**WORK INSTRUCTION**
Give the data again exactly, stopping after the "Program: Ansatz 0.2.0" line.

**RECORDS PROVIDED**
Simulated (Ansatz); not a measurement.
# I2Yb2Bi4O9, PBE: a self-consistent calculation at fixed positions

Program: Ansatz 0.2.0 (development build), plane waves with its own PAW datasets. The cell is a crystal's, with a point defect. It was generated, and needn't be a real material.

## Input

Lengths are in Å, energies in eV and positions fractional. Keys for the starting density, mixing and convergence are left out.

**RESULT**
Simulated (Ansatz); not a measurement.
# I2Yb2Bi4O9, PBE: a self-consistent calculation at fixed positions

Program: Ansatz 0.2.0 (development build), plane waves with its own PAW datasets. The cell is a crystal's, with a point defect. It was generated, and needn't be a real material.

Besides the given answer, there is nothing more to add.